--- EXTRACTED INFORMATION ---
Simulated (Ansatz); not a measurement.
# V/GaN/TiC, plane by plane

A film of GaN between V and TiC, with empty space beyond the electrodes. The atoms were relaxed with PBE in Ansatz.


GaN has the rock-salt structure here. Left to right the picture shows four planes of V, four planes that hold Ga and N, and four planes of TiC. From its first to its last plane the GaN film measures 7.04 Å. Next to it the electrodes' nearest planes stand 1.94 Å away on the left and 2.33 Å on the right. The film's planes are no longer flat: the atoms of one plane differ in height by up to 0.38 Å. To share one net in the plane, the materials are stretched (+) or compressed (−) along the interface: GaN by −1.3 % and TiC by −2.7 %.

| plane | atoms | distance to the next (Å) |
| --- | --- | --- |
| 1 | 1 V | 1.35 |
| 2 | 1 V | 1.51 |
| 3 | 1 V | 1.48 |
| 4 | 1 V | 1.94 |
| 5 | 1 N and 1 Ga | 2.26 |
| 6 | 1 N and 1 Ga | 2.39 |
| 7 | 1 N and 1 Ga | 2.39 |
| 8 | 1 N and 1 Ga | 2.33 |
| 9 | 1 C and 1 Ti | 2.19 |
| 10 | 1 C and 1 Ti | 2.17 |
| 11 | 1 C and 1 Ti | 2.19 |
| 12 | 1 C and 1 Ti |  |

--- ASSIGNED TASK ---
Take the lines from the start of the records through the line holding "A film of GaN", both included, and please print them exactly, with nothing else.

--- EXERCISE SOLUTION ---
Simulated (Ansatz); not a measurement.
# V/GaN/TiC, plane by plane

A film of GaN between V and TiC, with empty space beyond the electrodes. The atoms were relaxed with PBE in Ansatz.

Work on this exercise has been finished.